DATA PROVIDED:
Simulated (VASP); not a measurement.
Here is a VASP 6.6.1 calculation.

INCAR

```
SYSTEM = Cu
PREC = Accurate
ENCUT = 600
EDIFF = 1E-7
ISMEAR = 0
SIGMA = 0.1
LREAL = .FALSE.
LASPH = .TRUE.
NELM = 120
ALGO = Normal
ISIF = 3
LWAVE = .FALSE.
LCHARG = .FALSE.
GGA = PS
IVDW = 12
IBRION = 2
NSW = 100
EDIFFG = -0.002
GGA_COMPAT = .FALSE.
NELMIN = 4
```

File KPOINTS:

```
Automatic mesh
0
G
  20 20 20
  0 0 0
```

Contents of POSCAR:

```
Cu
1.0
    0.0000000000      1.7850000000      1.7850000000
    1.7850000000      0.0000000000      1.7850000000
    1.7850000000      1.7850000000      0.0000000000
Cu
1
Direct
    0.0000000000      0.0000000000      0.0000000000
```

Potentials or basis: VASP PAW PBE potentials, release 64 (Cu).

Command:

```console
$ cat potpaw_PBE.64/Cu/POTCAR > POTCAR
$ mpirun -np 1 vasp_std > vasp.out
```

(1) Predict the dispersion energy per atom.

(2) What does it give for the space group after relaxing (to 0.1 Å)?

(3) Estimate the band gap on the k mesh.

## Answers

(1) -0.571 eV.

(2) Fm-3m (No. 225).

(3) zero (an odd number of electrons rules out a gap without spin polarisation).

REQUIRED ACTION: Return the entries above unchanged, starting at the first line and stopping after the line with "(2) What does".

ANSWER BOX:
Simulated (VASP); not a measurement.
Here is a VASP 6.6.1 calculation.

INCAR

```
SYSTEM = Cu
PREC = Accurate
ENCUT = 600
EDIFF = 1E-7
ISMEAR = 0
SIGMA = 0.1
LREAL = .FALSE.
LASPH = .TRUE.
NELM = 120
ALGO = Normal
ISIF = 3
LWAVE = .FALSE.
LCHARG = .FALSE.
GGA = PS
IVDW = 12
IBRION = 2
NSW = 100
EDIFFG = -0.002
GGA_COMPAT = .FALSE.
NELMIN = 4
```

File KPOINTS:

```
Automatic mesh
0
G
  20 20 20
  0 0 0
```

Contents of POSCAR:

```
Cu
1.0
    0.0000000000      1.7850000000      1.7850000000
    1.7850000000      0.0000000000      1.7850000000
    1.7850000000      1.7850000000      0.0000000000
Cu
1
Direct
    0.0000000000      0.0000000000      0.0000000000
```

Potentials or basis: VASP PAW PBE potentials, release 64 (Cu).

Command:

```console
$ cat potpaw_PBE.64/Cu/POTCAR > POTCAR
$ mpirun -np 1 vasp_std > vasp.out
```

(1) Predict the dispersion energy per atom.

(2) What does it give for the space group after relaxing (to 0.1 Å)?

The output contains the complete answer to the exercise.